◆ **INFORMATION PROVIDED**
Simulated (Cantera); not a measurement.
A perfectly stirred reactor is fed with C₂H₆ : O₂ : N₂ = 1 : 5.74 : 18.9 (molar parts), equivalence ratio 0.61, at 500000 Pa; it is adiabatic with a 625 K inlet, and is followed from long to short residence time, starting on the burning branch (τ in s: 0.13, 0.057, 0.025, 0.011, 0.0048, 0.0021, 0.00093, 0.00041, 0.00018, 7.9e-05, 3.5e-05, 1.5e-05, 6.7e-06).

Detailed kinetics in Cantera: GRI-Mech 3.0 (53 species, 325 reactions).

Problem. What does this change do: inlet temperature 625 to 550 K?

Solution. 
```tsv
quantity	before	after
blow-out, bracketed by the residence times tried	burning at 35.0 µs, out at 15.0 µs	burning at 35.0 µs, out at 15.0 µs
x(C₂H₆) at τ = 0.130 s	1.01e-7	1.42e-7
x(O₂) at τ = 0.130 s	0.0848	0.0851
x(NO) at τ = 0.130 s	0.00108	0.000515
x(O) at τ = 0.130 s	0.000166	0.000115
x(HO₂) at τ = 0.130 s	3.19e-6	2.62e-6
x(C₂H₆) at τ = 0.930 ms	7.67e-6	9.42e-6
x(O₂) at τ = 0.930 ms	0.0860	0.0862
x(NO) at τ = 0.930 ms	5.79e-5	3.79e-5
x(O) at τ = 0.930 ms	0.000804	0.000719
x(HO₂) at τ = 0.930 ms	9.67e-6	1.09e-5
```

◆ **WORK TASK**
Return only the lines spanning from the first line of the material through the line with "Detailed kinetics in", copied exactly, both ends kept.

◆ **RESPONSE BOX**
Simulated (Cantera); not a measurement.
A perfectly stirred reactor is fed with C₂H₆ : O₂ : N₂ = 1 : 5.74 : 18.9 (molar parts), equivalence ratio 0.61, at 500000 Pa; it is adiabatic with a 625 K inlet, and is followed from long to short residence time, starting on the burning branch (τ in s: 0.13, 0.057, 0.025, 0.011, 0.0048, 0.0021, 0.00093, 0.00041, 0.00018, 7.9e-05, 3.5e-05, 1.5e-05, 6.7e-06).

Detailed kinetics in Cantera: GRI-Mech 3.0 (53 species, 325 reactions).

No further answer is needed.